Segment Start: Stored data
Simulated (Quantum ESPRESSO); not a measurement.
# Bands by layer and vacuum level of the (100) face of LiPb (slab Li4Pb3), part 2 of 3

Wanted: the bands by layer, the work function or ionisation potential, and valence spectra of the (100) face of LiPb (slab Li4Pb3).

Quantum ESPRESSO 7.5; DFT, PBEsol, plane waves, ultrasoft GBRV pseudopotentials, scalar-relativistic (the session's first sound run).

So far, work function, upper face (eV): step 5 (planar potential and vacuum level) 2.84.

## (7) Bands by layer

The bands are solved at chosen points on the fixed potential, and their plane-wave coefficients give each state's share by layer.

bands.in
Segment End: Stored data

* _Work task_
The required result is a verbatim copy of all the entries.

* _Written solution_
Simulated (Quantum ESPRESSO); not a measurement.
# Bands by layer and vacuum level of the (100) face of LiPb (slab Li4Pb3), part 2 of 3

Wanted: the bands by layer, the work function or ionisation potential, and valence spectra of the (100) face of LiPb (slab Li4Pb3).

Quantum ESPRESSO 7.5; DFT, PBEsol, plane waves, ultrasoft GBRV pseudopotentials, scalar-relativistic (the session's first sound run).

So far, work function, upper face (eV): step 5 (planar potential and vacuum level) 2.84.

## (7) Bands by layer

The bands are solved at chosen points on the fixed potential, and their plane-wave coefficients give each state's share by layer.

bands.in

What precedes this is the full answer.